▶ _Assigned task_:
Give back exactly the first lines of the entries below, through the line with "VASP 6.6.1 and Ansatz 0.2.0.".

··· Data excerpts

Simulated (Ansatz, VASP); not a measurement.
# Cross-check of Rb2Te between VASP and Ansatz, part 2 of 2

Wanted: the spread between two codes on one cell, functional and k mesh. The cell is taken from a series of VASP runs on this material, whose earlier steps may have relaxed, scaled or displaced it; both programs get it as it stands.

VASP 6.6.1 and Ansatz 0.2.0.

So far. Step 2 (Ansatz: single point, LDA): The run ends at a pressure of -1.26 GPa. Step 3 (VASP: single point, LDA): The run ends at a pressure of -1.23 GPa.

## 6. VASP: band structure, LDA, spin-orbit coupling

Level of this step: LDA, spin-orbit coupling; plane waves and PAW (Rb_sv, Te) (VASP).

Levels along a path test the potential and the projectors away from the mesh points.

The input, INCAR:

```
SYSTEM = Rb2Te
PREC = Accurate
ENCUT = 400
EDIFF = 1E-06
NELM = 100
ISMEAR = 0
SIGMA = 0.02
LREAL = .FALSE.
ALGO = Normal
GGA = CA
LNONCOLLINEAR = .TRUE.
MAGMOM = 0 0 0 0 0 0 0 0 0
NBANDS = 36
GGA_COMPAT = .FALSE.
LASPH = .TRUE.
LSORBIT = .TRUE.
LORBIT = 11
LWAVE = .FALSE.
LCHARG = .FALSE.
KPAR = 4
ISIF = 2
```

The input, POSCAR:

······

▶ _Exercise response_:
Simulated (Ansatz, VASP); not a measurement.
# Cross-check of Rb2Te between VASP and Ansatz, part 2 of 2

Wanted: the spread between two codes on one cell, functional and k mesh. The cell is taken from a series of VASP runs on this material, whose earlier steps may have relaxed, scaled or displaced it; both programs get it as it stands.

VASP 6.6.1 and Ansatz 0.2.0.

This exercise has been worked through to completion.